REQUIRED ACTION: A set of records appears below. Print them all, word for word.

ENTRIES SUPPLIED:
****

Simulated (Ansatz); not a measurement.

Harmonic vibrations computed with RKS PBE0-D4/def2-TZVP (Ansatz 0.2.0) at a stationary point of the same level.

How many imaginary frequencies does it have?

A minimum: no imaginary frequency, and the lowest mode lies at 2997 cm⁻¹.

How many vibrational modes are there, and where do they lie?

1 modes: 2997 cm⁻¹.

****

ANSWER BOX:
Simulated (Ansatz); not a measurement.

Harmonic vibrations computed with RKS PBE0-D4/def2-TZVP (Ansatz 0.2.0) at a stationary point of the same level.

How many imaginary frequencies does it have?

A minimum: no imaginary frequency, and the lowest mode lies at 2997 cm⁻¹.

How many vibrational modes are there, and where do they lie?

1 modes: 2997 cm⁻¹.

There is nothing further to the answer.